WORK INSTRUCTION: From the first line of the records below through the line containing "- Free energy: -41533.1577", copy everything exactly and nothing more.

DATASET EXCERPTS:
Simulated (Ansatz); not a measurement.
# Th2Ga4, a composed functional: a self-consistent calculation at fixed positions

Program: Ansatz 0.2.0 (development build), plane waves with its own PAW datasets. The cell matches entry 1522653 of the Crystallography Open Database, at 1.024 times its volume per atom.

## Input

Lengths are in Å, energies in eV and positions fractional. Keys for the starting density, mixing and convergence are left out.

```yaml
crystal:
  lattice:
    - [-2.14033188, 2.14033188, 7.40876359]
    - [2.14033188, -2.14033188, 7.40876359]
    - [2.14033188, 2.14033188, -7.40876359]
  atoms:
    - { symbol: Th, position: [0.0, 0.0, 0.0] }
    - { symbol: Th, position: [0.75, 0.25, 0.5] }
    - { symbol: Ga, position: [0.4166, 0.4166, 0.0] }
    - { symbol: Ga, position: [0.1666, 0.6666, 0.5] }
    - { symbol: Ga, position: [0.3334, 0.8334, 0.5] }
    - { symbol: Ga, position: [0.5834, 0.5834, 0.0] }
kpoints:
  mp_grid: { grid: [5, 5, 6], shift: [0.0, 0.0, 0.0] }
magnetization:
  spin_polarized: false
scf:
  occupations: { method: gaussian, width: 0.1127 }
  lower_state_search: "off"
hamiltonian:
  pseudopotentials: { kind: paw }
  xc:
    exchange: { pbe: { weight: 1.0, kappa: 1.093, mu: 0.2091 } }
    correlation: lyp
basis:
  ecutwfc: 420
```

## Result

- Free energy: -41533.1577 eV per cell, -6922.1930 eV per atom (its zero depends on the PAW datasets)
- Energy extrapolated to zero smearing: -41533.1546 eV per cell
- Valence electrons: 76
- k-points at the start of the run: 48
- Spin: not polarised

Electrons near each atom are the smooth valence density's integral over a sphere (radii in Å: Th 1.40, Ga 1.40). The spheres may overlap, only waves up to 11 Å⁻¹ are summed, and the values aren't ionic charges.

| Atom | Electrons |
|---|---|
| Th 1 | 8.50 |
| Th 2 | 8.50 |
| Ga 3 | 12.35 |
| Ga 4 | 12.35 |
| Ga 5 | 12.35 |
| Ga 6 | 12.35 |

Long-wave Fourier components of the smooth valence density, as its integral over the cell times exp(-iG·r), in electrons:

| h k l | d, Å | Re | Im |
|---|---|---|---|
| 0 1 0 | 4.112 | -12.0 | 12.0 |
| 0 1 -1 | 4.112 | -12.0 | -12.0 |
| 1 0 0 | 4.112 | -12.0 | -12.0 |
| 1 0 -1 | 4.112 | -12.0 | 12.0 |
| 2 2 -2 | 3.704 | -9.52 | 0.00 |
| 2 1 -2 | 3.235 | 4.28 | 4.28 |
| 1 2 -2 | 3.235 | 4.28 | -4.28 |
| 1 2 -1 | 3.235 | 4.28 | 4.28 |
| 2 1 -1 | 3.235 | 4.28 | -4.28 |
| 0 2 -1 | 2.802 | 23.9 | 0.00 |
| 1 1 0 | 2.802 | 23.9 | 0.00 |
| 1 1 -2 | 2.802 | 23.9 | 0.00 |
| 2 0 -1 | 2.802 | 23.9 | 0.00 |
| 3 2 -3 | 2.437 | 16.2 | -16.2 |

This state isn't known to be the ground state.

WRITTEN SOLUTION:
Simulated (Ansatz); not a measurement.
# Th2Ga4, a composed functional: a self-consistent calculation at fixed positions

Program: Ansatz 0.2.0 (development build), plane waves with its own PAW datasets. The cell matches entry 1522653 of the Crystallography Open Database, at 1.024 times its volume per atom.

## Input

Lengths are in Å, energies in eV and positions fractional. Keys for the starting density, mixing and convergence are left out.

```yaml
crystal:
  lattice:
    - [-2.14033188, 2.14033188, 7.40876359]
    - [2.14033188, -2.14033188, 7.40876359]
    - [2.14033188, 2.14033188, -7.40876359]
  atoms:
    - { symbol: Th, position: [0.0, 0.0, 0.0] }
    - { symbol: Th, position: [0.75, 0.25, 0.5] }
    - { symbol: Ga, position: [0.4166, 0.4166, 0.0] }
    - { symbol: Ga, position: [0.1666, 0.6666, 0.5] }
    - { symbol: Ga, position: [0.3334, 0.8334, 0.5] }
    - { symbol: Ga, position: [0.5834, 0.5834, 0.0] }
kpoints:
  mp_grid: { grid: [5, 5, 6], shift: [0.0, 0.0, 0.0] }
magnetization:
  spin_polarized: false
scf:
  occupations: { method: gaussian, width: 0.1127 }
  lower_state_search: "off"
hamiltonian:
  pseudopotentials: { kind: paw }
  xc:
    exchange: { pbe: { weight: 1.0, kappa: 1.093, mu: 0.2091 } }
    correlation: lyp
basis:
  ecutwfc: 420
```

## Result

- Free energy: -41533.1577 eV per cell, -6922.1930 eV per atom (its zero depends on the PAW datasets)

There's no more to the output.